• **Action item**:
Only the lines of the data below from the one with "0.36 % | 0.003 |" through the one with "## All choices together" are wanted. Repeat them exactly.

---*---
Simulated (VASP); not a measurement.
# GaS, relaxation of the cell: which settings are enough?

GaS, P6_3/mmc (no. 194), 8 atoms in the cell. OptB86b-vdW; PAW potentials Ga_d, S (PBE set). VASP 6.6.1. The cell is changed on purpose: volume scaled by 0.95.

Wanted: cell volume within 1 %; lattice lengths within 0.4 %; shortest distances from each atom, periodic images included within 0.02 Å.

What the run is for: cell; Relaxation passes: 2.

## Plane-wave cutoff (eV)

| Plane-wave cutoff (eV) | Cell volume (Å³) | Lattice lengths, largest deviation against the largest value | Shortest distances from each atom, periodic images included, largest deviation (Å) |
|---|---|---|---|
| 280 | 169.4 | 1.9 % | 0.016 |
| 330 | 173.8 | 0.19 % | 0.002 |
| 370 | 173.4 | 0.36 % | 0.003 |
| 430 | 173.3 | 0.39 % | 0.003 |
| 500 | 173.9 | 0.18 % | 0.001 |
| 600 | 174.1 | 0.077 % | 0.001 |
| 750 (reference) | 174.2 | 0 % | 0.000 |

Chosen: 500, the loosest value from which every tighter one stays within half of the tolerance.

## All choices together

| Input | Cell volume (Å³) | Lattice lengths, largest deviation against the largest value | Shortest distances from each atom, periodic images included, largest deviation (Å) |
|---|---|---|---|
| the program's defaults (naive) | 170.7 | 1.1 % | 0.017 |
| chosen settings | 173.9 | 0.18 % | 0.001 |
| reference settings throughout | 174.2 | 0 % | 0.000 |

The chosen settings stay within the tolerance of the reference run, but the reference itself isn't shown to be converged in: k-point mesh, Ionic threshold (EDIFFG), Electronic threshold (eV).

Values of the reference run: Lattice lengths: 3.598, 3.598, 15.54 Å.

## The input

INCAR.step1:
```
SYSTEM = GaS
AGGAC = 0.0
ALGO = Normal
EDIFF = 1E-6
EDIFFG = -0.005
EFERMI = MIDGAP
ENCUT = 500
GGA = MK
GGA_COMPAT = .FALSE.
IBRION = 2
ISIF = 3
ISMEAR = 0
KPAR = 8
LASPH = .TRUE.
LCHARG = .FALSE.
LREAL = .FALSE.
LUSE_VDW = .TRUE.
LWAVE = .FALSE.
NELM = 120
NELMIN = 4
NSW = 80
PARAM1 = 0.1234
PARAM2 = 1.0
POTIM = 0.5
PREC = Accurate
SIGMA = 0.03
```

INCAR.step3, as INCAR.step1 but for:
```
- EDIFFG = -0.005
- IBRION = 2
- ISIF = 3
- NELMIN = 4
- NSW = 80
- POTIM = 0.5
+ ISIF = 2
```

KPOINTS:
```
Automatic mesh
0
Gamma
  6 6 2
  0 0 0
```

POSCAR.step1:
---*---

• **Your response**:
| 370 | 173.4 | 0.36 % | 0.003 |
| 430 | 173.3 | 0.39 % | 0.003 |
| 500 | 173.9 | 0.18 % | 0.001 |
| 600 | 174.1 | 0.077 % | 0.001 |
| 750 (reference) | 174.2 | 0 % | 0.000 |

Chosen: 500, the loosest value from which every tighter one stays within half of the tolerance.

## All choices together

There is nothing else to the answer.